RECORDED DATA START
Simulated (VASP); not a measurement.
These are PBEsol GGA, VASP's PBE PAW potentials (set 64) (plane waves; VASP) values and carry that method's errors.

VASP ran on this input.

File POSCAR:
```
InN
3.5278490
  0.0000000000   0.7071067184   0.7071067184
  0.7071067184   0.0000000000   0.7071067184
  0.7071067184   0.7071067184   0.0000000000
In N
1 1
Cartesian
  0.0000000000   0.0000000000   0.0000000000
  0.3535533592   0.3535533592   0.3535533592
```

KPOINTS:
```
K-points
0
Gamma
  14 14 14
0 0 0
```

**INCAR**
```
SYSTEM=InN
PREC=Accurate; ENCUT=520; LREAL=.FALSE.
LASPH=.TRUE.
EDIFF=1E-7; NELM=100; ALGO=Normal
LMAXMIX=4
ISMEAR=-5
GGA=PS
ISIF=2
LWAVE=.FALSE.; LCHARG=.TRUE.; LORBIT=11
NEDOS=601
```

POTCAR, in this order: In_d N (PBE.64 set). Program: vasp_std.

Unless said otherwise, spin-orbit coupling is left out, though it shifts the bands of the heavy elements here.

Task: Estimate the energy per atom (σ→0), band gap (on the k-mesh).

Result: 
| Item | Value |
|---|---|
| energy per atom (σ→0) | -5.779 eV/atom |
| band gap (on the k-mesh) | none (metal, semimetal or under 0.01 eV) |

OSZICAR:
RECORDED DATA END

**ASSIGNED TASK:** The full listing is to be printed again exactly as it stands.

**EXERCISE RESPONSE:**
Simulated (VASP); not a measurement.
These are PBEsol GGA, VASP's PBE PAW potentials (set 64) (plane waves; VASP) values and carry that method's errors.

VASP ran on this input.

File POSCAR:
```
InN
3.5278490
  0.0000000000   0.7071067184   0.7071067184
  0.7071067184   0.0000000000   0.7071067184
  0.7071067184   0.7071067184   0.0000000000
In N
1 1
Cartesian
  0.0000000000   0.0000000000   0.0000000000
  0.3535533592   0.3535533592   0.3535533592
```

KPOINTS:
```
K-points
0
Gamma
  14 14 14
0 0 0
```

**INCAR**
```
SYSTEM=InN
PREC=Accurate; ENCUT=520; LREAL=.FALSE.
LASPH=.TRUE.
EDIFF=1E-7; NELM=100; ALGO=Normal
LMAXMIX=4
ISMEAR=-5
GGA=PS
ISIF=2
LWAVE=.FALSE.; LCHARG=.TRUE.; LORBIT=11
NEDOS=601
```

POTCAR, in this order: In_d N (PBE.64 set). Program: vasp_std.

Unless said otherwise, spin-orbit coupling is left out, though it shifts the bands of the heavy elements here.

Task: Estimate the energy per atom (σ→0), band gap (on the k-mesh).

Result: 
| Item | Value |
|---|---|
| energy per atom (σ→0) | -5.779 eV/atom |
| band gap (on the k-mesh) | none (metal, semimetal or under 0.01 eV) |

OSZICAR:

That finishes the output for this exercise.